⁂

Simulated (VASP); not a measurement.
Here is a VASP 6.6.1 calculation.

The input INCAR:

⁂

REQUIREMENT: Your response must consist of all the records, retyped exactly.

WRITTEN SOLUTION:
Simulated (VASP); not a measurement.
Here is a VASP 6.6.1 calculation.

The input INCAR:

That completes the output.